====

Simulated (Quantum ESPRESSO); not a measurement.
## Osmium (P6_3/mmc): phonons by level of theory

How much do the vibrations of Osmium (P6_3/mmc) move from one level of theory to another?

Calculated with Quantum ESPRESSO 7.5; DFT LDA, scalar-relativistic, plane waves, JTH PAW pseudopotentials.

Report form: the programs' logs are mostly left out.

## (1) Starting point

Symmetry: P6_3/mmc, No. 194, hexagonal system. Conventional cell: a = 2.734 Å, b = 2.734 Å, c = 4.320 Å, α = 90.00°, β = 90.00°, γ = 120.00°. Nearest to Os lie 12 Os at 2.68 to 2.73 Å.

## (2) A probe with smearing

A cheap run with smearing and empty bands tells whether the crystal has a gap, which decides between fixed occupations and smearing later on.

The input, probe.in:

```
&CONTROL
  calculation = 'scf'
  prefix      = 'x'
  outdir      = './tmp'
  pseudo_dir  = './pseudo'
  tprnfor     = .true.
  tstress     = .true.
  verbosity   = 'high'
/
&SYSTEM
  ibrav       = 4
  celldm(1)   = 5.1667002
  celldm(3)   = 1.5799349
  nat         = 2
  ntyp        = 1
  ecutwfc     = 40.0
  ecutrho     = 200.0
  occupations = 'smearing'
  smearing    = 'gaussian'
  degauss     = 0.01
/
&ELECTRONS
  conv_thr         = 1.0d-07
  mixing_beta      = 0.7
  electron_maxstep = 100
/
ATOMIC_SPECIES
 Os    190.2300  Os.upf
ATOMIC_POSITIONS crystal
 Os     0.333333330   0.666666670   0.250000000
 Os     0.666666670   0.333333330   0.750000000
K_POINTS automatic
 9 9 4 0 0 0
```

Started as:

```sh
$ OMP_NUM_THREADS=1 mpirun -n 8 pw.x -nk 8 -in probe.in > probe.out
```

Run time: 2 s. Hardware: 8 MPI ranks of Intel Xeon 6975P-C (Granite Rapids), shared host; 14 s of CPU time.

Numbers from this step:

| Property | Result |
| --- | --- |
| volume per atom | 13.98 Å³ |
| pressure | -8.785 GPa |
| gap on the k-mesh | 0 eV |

====

## REQUIREMENT
Retype only the stretch of lines above starting at the one with "## (1) Starting point" and stopping at the one with "## (2) A probe with smearing", exactly as written, with both kept.

## YOUR RESPONSE
## (1) Starting point

Symmetry: P6_3/mmc, No. 194, hexagonal system. Conventional cell: a = 2.734 Å, b = 2.734 Å, c = 4.320 Å, α = 90.00°, β = 90.00°, γ = 120.00°. Nearest to Os lie 12 Os at 2.68 to 2.73 Å.

## (2) A probe with smearing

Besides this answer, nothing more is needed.